:: Record set ::
- Opening Delimiter -

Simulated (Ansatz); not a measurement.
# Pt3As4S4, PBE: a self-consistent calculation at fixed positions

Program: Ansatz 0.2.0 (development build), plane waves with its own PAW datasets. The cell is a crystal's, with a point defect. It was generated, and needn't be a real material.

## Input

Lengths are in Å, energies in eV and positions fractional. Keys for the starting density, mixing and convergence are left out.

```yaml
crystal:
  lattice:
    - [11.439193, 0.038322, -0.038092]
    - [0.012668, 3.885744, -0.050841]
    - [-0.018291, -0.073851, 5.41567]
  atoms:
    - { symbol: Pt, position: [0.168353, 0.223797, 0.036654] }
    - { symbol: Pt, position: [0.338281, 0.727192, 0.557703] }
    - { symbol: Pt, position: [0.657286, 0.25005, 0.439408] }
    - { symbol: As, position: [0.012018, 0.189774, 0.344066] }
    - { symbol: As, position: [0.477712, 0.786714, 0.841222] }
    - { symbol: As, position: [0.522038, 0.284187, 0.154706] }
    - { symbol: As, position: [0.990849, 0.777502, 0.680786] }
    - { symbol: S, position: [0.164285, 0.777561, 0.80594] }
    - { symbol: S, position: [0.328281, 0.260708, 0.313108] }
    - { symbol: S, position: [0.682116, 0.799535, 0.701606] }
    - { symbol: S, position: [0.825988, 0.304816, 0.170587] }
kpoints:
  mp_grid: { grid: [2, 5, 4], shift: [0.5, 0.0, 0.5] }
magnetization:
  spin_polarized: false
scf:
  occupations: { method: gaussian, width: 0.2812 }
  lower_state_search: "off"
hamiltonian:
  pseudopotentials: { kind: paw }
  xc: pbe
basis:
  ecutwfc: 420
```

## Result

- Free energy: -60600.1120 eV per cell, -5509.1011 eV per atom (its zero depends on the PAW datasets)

- Closing Delimiter -

:: Exercise ::
Once the line containing "# Pt3As4S4, PBE: a" has been set down, nothing more is wanted; set down each line of the listing above up to it exactly, starting with the first.

:: Expected answer ::
Simulated (Ansatz); not a measurement.
# Pt3As4S4, PBE: a self-consistent calculation at fixed positions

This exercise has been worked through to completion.